----------------------------------------

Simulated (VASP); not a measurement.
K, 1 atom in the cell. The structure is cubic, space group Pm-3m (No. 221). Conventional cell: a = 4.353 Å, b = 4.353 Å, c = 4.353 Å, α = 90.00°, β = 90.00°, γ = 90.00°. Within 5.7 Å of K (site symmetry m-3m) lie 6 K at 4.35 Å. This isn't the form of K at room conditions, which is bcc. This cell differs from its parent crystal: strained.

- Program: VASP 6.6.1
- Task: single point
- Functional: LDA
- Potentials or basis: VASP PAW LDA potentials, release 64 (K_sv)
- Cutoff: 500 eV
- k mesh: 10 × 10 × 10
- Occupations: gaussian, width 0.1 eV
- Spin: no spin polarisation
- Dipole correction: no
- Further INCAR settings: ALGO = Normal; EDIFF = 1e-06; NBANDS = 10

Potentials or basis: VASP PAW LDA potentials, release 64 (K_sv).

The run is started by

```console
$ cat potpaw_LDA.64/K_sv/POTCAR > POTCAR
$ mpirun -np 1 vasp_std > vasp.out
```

----------------------------------------

### Action item
Your answer must be the lines above from the one containing "K, 1 atom in" to the one containing "- Functional: LDA", both included, restated word for word.

### Answer box
K, 1 atom in the cell. The structure is cubic, space group Pm-3m (No. 221). Conventional cell: a = 4.353 Å, b = 4.353 Å, c = 4.353 Å, α = 90.00°, β = 90.00°, γ = 90.00°. Within 5.7 Å of K (site symmetry m-3m) lie 6 K at 4.35 Å. This isn't the form of K at room conditions, which is bcc. This cell differs from its parent crystal: strained.

- Program: VASP 6.6.1
- Task: single point
- Functional: LDA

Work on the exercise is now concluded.